> [Assignment]
Take the material below from its first line through the line containing "Problem. Tabulate band" and, please, write those lines again exactly.

> [Record set]
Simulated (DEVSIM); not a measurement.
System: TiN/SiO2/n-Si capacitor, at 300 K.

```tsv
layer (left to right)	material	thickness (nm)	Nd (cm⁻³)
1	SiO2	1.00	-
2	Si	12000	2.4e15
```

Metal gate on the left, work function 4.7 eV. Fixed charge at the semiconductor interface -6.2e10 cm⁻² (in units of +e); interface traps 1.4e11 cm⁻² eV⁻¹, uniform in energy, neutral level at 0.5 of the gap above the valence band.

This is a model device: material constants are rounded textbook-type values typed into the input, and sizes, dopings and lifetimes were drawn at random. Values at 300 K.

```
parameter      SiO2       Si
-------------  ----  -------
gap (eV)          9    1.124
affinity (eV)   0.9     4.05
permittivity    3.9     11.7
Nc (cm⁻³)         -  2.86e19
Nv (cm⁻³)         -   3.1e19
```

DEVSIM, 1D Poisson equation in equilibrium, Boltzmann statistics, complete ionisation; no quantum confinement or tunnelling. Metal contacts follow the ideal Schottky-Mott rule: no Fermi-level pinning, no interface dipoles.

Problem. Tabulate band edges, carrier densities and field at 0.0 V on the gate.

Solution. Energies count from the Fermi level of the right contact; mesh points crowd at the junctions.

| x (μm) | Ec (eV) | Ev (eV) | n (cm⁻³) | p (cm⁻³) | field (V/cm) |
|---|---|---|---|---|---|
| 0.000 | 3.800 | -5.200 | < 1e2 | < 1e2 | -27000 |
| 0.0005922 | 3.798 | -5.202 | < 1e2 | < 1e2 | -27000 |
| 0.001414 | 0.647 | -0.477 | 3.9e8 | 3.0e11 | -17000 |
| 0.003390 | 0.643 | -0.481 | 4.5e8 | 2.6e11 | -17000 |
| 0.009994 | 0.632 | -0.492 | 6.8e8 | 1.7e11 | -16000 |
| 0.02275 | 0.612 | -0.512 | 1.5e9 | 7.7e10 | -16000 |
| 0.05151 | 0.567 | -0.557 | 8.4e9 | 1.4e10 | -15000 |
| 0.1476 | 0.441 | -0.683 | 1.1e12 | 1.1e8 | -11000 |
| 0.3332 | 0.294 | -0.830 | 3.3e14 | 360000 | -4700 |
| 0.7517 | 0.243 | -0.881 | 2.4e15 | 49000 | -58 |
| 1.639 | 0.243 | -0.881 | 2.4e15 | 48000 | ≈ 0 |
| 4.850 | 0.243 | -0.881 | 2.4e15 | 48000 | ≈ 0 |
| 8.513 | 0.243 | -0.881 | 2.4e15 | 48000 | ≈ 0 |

> [Written response]
Simulated (DEVSIM); not a measurement.
System: TiN/SiO2/n-Si capacitor, at 300 K.

```tsv
layer (left to right)	material	thickness (nm)	Nd (cm⁻³)
1	SiO2	1.00	-
2	Si	12000	2.4e15
```

Metal gate on the left, work function 4.7 eV. Fixed charge at the semiconductor interface -6.2e10 cm⁻² (in units of +e); interface traps 1.4e11 cm⁻² eV⁻¹, uniform in energy, neutral level at 0.5 of the gap above the valence band.

This is a model device: material constants are rounded textbook-type values typed into the input, and sizes, dopings and lifetimes were drawn at random. Values at 300 K.

```
parameter      SiO2       Si
-------------  ----  -------
gap (eV)          9    1.124
affinity (eV)   0.9     4.05
permittivity    3.9     11.7
Nc (cm⁻³)         -  2.86e19
Nv (cm⁻³)         -   3.1e19
```

DEVSIM, 1D Poisson equation in equilibrium, Boltzmann statistics, complete ionisation; no quantum confinement or tunnelling. Metal contacts follow the ideal Schottky-Mott rule: no Fermi-level pinning, no interface dipoles.

Problem. Tabulate band edges, carrier densities and field at 0.0 V on the gate.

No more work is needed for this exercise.